#### Brief
The entries below contain a stretch that opens with the line containing "Method: GFN2-xTB geometry" and closes with the line containing "structure is relaxed?**"; set down that stretch exactly, both ends included, and nothing else.

#### Stored data
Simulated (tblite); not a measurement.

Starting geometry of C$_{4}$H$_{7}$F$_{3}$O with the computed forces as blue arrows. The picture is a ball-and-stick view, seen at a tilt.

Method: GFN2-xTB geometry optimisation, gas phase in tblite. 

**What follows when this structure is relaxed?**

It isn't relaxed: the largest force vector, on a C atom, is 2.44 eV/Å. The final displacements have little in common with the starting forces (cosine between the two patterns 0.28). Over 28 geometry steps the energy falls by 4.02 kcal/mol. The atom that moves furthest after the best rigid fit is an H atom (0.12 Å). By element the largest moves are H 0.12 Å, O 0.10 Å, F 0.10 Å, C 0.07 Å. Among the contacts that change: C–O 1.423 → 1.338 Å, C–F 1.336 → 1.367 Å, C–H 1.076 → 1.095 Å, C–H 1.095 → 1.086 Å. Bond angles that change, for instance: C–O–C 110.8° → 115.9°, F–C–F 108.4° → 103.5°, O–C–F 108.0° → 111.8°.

#### Written answer
Method: GFN2-xTB geometry optimisation, gas phase in tblite. 

**What follows when this structure is relaxed?**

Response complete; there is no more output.